── Entries supplied
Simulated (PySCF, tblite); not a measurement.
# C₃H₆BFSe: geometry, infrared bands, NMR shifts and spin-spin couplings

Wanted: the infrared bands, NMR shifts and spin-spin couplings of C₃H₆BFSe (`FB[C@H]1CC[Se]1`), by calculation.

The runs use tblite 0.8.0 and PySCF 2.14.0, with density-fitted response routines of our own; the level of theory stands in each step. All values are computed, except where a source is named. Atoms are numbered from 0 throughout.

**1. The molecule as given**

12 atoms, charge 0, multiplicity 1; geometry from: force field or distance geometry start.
────

**Work instruction**
A word-for-word copy of all the entries is required.

**Answer section**
Simulated (PySCF, tblite); not a measurement.
# C₃H₆BFSe: geometry, infrared bands, NMR shifts and spin-spin couplings

Wanted: the infrared bands, NMR shifts and spin-spin couplings of C₃H₆BFSe (`FB[C@H]1CC[Se]1`), by calculation.

The runs use tblite 0.8.0 and PySCF 2.14.0, with density-fitted response routines of our own; the level of theory stands in each step. All values are computed, except where a source is named. Atoms are numbered from 0 throughout.

**1. The molecule as given**

12 atoms, charge 0, multiplicity 1; geometry from: force field or distance geometry start.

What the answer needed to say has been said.